Dataset Start Marker

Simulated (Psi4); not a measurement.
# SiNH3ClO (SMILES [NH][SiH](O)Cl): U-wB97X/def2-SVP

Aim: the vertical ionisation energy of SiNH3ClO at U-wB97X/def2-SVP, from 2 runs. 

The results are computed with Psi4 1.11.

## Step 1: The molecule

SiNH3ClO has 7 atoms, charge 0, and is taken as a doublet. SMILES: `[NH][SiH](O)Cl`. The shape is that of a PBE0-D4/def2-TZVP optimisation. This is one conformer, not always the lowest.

Dataset End Marker

> _Brief_:
Give the complete material back, word for word.

> _Response area_:
Simulated (Psi4); not a measurement.
# SiNH3ClO (SMILES [NH][SiH](O)Cl): U-wB97X/def2-SVP

Aim: the vertical ionisation energy of SiNH3ClO at U-wB97X/def2-SVP, from 2 runs. 

The results are computed with Psi4 1.11.

## Step 1: The molecule

SiNH3ClO has 7 atoms, charge 0, and is taken as a doublet. SMILES: `[NH][SiH](O)Cl`. The shape is that of a PBE0-D4/def2-TZVP optimisation. This is one conformer, not always the lowest.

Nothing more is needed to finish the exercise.